■ **Study material**
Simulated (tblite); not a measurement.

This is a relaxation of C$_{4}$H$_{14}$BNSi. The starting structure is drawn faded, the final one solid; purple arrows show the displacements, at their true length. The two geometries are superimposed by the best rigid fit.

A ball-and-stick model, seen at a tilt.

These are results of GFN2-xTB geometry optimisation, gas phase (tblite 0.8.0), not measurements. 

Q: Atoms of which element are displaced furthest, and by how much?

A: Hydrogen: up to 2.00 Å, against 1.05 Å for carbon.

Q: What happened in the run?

■ **Assigned task**
Starting at the line that has "Q: Atoms of" and ending at the line that has "A: Hydrogen: up", please write out the lines above exactly, leaving out all others.

■ **Expected answer**
Q: Atoms of which element are displaced furthest, and by how much?

A: Hydrogen: up to 2.00 Å, against 1.05 Å for carbon.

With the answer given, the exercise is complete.